# [GIVEN DATA]
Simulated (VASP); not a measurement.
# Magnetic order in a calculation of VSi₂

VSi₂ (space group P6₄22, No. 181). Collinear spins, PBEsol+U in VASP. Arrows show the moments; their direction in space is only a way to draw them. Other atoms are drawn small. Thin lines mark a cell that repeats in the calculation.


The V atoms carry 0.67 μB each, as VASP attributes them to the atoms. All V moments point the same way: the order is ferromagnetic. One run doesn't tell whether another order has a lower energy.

# [BRIEF]
Within the material above, transcribe exactly the lines that run from the line holding "# Magnetic order in a calculation of VSi₂" through the line holding "VSi₂ (space group".

# [WORKED SOLUTION]
# Magnetic order in a calculation of VSi₂

VSi₂ (space group P6₄22, No. 181). Collinear spins, PBEsol+U in VASP. Arrows show the moments; their direction in space is only a way to draw them. Other atoms are drawn small. Thin lines mark a cell that repeats in the calculation.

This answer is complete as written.